Top of Dataset excerpts

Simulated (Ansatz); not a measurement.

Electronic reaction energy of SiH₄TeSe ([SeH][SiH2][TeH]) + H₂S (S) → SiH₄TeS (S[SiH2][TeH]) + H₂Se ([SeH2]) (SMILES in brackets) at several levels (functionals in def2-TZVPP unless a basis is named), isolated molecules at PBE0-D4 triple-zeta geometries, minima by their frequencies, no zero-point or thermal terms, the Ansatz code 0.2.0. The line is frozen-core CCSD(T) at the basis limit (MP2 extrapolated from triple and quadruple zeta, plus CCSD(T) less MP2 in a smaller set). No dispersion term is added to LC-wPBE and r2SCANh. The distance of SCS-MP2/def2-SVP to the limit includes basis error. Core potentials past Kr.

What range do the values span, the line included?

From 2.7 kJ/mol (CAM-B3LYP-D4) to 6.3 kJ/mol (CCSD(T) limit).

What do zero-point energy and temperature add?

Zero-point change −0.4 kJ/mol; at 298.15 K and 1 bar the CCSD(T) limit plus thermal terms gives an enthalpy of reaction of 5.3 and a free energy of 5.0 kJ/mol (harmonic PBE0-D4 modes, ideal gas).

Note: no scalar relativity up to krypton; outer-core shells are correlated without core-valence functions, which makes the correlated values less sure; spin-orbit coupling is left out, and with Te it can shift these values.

Bottom of Dataset excerpts

§ Assignment:
Return the material exactly as it stands above, but only from its first line to the line containing "Zero-point change −0.4", both ends included.

§ Exercise response:
Simulated (Ansatz); not a measurement.

Electronic reaction energy of SiH₄TeSe ([SeH][SiH2][TeH]) + H₂S (S) → SiH₄TeS (S[SiH2][TeH]) + H₂Se ([SeH2]) (SMILES in brackets) at several levels (functionals in def2-TZVPP unless a basis is named), isolated molecules at PBE0-D4 triple-zeta geometries, minima by their frequencies, no zero-point or thermal terms, the Ansatz code 0.2.0. The line is frozen-core CCSD(T) at the basis limit (MP2 extrapolated from triple and quadruple zeta, plus CCSD(T) less MP2 in a smaller set). No dispersion term is added to LC-wPBE and r2SCANh. The distance of SCS-MP2/def2-SVP to the limit includes basis error. Core potentials past Kr.

What range do the values span, the line included?

From 2.7 kJ/mol (CAM-B3LYP-D4) to 6.3 kJ/mol (CCSD(T) limit).

What do zero-point energy and temperature add?

Zero-point change −0.4 kJ/mol; at 298.15 K and 1 bar the CCSD(T) limit plus thermal terms gives an enthalpy of reaction of 5.3 and a free energy of 5.0 kJ/mol (harmonic PBE0-D4 modes, ideal gas).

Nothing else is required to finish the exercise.